__Data section__
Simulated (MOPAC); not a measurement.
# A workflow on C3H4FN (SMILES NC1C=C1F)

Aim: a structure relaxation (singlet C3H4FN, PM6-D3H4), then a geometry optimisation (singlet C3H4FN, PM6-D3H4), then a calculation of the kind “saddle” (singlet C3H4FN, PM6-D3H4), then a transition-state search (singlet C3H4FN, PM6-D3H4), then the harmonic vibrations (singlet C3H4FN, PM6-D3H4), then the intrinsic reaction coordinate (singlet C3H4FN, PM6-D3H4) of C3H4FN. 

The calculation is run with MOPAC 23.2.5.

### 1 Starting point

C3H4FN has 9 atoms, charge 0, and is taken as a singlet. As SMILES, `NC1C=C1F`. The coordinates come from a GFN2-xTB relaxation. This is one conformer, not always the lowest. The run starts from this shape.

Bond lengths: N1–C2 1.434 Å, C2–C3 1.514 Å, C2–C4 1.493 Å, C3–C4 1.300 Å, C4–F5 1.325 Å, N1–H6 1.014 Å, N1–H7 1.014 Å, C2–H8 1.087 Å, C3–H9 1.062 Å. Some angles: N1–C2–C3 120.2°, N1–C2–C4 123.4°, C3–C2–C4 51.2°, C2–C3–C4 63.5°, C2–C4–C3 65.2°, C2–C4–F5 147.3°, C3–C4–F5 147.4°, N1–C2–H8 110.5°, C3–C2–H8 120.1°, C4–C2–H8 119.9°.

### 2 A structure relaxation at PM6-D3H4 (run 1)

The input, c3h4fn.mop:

__Work request__
Retype the data in full, exactly.

__Written response__
Simulated (MOPAC); not a measurement.
# A workflow on C3H4FN (SMILES NC1C=C1F)

Aim: a structure relaxation (singlet C3H4FN, PM6-D3H4), then a geometry optimisation (singlet C3H4FN, PM6-D3H4), then a calculation of the kind “saddle” (singlet C3H4FN, PM6-D3H4), then a transition-state search (singlet C3H4FN, PM6-D3H4), then the harmonic vibrations (singlet C3H4FN, PM6-D3H4), then the intrinsic reaction coordinate (singlet C3H4FN, PM6-D3H4) of C3H4FN. 

The calculation is run with MOPAC 23.2.5.

### 1 Starting point

C3H4FN has 9 atoms, charge 0, and is taken as a singlet. As SMILES, `NC1C=C1F`. The coordinates come from a GFN2-xTB relaxation. This is one conformer, not always the lowest. The run starts from this shape.

Bond lengths: N1–C2 1.434 Å, C2–C3 1.514 Å, C2–C4 1.493 Å, C3–C4 1.300 Å, C4–F5 1.325 Å, N1–H6 1.014 Å, N1–H7 1.014 Å, C2–H8 1.087 Å, C3–H9 1.062 Å. Some angles: N1–C2–C3 120.2°, N1–C2–C4 123.4°, C3–C2–C4 51.2°, C2–C3–C4 63.5°, C2–C4–C3 65.2°, C2–C4–F5 147.3°, C3–C4–F5 147.4°, N1–C2–H8 110.5°, C3–C2–H8 120.1°, C4–C2–H8 119.9°.

### 2 A structure relaxation at PM6-D3H4 (run 1)

The input, c3h4fn.mop:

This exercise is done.